+++ Given data
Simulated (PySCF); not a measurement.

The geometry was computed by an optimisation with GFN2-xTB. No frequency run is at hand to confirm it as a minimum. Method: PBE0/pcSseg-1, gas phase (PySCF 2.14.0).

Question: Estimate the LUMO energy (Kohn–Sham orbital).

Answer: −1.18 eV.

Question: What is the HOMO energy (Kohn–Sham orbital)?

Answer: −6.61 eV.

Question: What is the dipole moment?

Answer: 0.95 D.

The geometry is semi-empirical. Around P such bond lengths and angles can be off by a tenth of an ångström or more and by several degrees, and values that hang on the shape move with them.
++++++

▶ **Requirement**: Up to and including the line that contains "Answer: 0.95 D.", restate word for word every line of the entries, starting from the first.

▶ **Written response**:
Simulated (PySCF); not a measurement.

The geometry was computed by an optimisation with GFN2-xTB. No frequency run is at hand to confirm it as a minimum. Method: PBE0/pcSseg-1, gas phase (PySCF 2.14.0).

Question: Estimate the LUMO energy (Kohn–Sham orbital).

Answer: −1.18 eV.

Question: What is the HOMO energy (Kohn–Sham orbital)?

Answer: −6.61 eV.

Question: What is the dipole moment?

Answer: 0.95 D.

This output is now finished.